Extracted data:
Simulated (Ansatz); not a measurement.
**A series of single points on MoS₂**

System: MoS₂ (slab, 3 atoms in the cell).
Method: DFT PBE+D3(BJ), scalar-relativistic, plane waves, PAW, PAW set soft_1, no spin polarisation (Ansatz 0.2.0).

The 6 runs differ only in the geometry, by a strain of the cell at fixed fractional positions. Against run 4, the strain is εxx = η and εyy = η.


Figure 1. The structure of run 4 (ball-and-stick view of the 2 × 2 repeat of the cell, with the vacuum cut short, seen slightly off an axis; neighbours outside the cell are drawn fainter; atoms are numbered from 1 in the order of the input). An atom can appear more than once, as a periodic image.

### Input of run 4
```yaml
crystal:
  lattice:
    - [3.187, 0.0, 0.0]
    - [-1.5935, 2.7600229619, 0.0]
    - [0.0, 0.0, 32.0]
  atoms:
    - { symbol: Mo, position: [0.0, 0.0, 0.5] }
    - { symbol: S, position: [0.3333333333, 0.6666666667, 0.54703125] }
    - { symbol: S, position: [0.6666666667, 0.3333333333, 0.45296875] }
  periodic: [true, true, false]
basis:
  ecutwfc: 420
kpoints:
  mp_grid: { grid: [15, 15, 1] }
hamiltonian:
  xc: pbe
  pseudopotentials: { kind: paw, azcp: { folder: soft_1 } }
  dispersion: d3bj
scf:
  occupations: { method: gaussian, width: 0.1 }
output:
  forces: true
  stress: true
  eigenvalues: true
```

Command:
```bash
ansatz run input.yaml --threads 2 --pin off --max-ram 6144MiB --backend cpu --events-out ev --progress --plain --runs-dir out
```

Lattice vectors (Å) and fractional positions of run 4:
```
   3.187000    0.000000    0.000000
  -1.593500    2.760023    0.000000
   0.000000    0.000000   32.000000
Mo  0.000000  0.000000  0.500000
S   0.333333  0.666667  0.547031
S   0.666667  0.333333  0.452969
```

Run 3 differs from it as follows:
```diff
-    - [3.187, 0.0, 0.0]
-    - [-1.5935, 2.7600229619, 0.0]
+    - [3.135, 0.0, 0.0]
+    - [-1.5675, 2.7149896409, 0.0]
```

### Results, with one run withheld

Requirement:
Which lines belong in the answer? Exactly those from the first line of the entries through the line holding "Method: DFT PBE+D3(BJ), scalar-relativistic, plane", inclusive, copied unchanged.

Expected answer:
Simulated (Ansatz); not a measurement.
**A series of single points on MoS₂**

System: MoS₂ (slab, 3 atoms in the cell).
Method: DFT PBE+D3(BJ), scalar-relativistic, plane waves, PAW, PAW set soft_1, no spin polarisation (Ansatz 0.2.0).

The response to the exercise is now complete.